*Activity*: Until you reach the line containing "The cell holds", reproduce each line of the listing exactly, please, and include that line as well.

--- --- ---

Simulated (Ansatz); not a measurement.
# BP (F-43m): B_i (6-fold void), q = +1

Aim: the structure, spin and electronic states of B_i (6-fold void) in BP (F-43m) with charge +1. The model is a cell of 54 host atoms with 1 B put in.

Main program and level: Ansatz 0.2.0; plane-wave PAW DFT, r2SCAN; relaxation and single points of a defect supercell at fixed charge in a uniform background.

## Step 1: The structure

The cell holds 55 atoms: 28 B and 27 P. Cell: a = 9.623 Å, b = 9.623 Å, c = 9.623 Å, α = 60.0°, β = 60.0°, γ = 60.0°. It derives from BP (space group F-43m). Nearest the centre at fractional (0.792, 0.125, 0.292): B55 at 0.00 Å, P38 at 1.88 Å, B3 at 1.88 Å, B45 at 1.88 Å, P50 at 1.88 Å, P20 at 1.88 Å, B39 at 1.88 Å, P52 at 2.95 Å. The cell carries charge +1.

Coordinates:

--- --- ---

*Result*:
Simulated (Ansatz); not a measurement.
# BP (F-43m): B_i (6-fold void), q = +1

Aim: the structure, spin and electronic states of B_i (6-fold void) in BP (F-43m) with charge +1. The model is a cell of 54 host atoms with 1 B put in.

Main program and level: Ansatz 0.2.0; plane-wave PAW DFT, r2SCAN; relaxation and single points of a defect supercell at fixed charge in a uniform background.

## Step 1: The structure

The cell holds 55 atoms: 28 B and 27 P. Cell: a = 9.623 Å, b = 9.623 Å, c = 9.623 Å, α = 60.0°, β = 60.0°, γ = 60.0°. It derives from BP (space group F-43m). Nearest the centre at fractional (0.792, 0.125, 0.292): B55 at 0.00 Å, P38 at 1.88 Å, B3 at 1.88 Å, B45 at 1.88 Å, P50 at 1.88 Å, P20 at 1.88 Å, B39 at 1.88 Å, P52 at 2.95 Å. The cell carries charge +1.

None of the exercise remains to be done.